--- --- ---

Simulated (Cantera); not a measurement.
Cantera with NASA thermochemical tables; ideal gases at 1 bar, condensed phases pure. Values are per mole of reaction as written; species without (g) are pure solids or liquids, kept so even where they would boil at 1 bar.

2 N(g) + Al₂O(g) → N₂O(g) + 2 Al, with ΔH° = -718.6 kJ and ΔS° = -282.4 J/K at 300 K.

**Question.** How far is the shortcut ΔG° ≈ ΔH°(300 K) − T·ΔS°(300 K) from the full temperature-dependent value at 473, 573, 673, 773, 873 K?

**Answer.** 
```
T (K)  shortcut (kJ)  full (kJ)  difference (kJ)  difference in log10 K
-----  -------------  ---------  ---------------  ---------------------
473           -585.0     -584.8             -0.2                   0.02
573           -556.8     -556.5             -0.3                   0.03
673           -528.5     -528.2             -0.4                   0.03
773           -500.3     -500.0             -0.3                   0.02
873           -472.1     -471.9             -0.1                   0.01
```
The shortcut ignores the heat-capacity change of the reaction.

--- --- ---

Required action - All the entries are to be set down exactly as they appear.

Written solution -
Simulated (Cantera); not a measurement.
Cantera with NASA thermochemical tables; ideal gases at 1 bar, condensed phases pure. Values are per mole of reaction as written; species without (g) are pure solids or liquids, kept so even where they would boil at 1 bar.

2 N(g) + Al₂O(g) → N₂O(g) + 2 Al, with ΔH° = -718.6 kJ and ΔS° = -282.4 J/K at 300 K.

**Question.** How far is the shortcut ΔG° ≈ ΔH°(300 K) − T·ΔS°(300 K) from the full temperature-dependent value at 473, 573, 673, 773, 873 K?

**Answer.** 
```
T (K)  shortcut (kJ)  full (kJ)  difference (kJ)  difference in log10 K
-----  -------------  ---------  ---------------  ---------------------
473           -585.0     -584.8             -0.2                   0.02
573           -556.8     -556.5             -0.3                   0.03
673           -528.5     -528.2             -0.4                   0.03
773           -500.3     -500.0             -0.3                   0.02
873           -472.1     -471.9             -0.1                   0.01
```
The shortcut ignores the heat-capacity change of the reaction.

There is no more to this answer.